» **Dataset content**
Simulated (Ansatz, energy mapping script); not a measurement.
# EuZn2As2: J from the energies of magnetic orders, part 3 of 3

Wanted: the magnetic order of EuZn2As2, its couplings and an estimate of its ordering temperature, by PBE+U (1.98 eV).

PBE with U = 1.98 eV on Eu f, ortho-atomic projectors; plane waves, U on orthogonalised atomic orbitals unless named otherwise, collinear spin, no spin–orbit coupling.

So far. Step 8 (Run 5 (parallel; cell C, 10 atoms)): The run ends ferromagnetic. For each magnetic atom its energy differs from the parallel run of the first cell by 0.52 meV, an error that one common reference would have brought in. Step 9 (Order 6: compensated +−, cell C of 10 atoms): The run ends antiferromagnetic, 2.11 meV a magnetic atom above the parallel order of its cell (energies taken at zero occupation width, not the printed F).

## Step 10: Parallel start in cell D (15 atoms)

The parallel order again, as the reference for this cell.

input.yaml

» **Action item**
Extract the complete listing above, reproducing each line exactly.

» **Answer space**
Simulated (Ansatz, energy mapping script); not a measurement.
# EuZn2As2: J from the energies of magnetic orders, part 3 of 3

Wanted: the magnetic order of EuZn2As2, its couplings and an estimate of its ordering temperature, by PBE+U (1.98 eV).

PBE with U = 1.98 eV on Eu f, ortho-atomic projectors; plane waves, U on orthogonalised atomic orbitals unless named otherwise, collinear spin, no spin–orbit coupling.

So far. Step 8 (Run 5 (parallel; cell C, 10 atoms)): The run ends ferromagnetic. For each magnetic atom its energy differs from the parallel run of the first cell by 0.52 meV, an error that one common reference would have brought in. Step 9 (Order 6: compensated +−, cell C of 10 atoms): The run ends antiferromagnetic, 2.11 meV a magnetic atom above the parallel order of its cell (energies taken at zero occupation width, not the printed F).

## Step 10: Parallel start in cell D (15 atoms)

The parallel order again, as the reference for this cell.

input.yaml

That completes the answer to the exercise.